» Record extracts:
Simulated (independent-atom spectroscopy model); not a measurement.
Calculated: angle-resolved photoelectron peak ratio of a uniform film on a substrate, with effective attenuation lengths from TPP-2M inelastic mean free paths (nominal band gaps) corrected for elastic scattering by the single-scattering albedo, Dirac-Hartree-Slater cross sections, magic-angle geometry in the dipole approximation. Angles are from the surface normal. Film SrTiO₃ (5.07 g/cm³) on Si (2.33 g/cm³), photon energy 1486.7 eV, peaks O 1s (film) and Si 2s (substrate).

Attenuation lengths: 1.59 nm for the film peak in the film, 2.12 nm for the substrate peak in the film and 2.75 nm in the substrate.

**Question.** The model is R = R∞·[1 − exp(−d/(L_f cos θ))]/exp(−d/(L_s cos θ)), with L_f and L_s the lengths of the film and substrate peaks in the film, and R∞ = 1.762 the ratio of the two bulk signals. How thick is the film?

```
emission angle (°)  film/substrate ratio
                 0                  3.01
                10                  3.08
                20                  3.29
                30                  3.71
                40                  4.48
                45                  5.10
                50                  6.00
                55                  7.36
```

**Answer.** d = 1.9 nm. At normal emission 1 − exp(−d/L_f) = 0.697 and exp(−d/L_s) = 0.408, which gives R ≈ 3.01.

» Assigned task: Return all the data above, unaltered and complete.

» Response area:
Simulated (independent-atom spectroscopy model); not a measurement.
Calculated: angle-resolved photoelectron peak ratio of a uniform film on a substrate, with effective attenuation lengths from TPP-2M inelastic mean free paths (nominal band gaps) corrected for elastic scattering by the single-scattering albedo, Dirac-Hartree-Slater cross sections, magic-angle geometry in the dipole approximation. Angles are from the surface normal. Film SrTiO₃ (5.07 g/cm³) on Si (2.33 g/cm³), photon energy 1486.7 eV, peaks O 1s (film) and Si 2s (substrate).

Attenuation lengths: 1.59 nm for the film peak in the film, 2.12 nm for the substrate peak in the film and 2.75 nm in the substrate.

**Question.** The model is R = R∞·[1 − exp(−d/(L_f cos θ))]/exp(−d/(L_s cos θ)), with L_f and L_s the lengths of the film and substrate peaks in the film, and R∞ = 1.762 the ratio of the two bulk signals. How thick is the film?

```
emission angle (°)  film/substrate ratio
                 0                  3.01
                10                  3.08
                20                  3.29
                30                  3.71
                40                  4.48
                45                  5.10
                50                  6.00
                55                  7.36
```

**Answer.** d = 1.9 nm. At normal emission 1 − exp(−d/L_f) = 0.697 and exp(−d/L_s) = 0.408, which gives R ≈ 3.01.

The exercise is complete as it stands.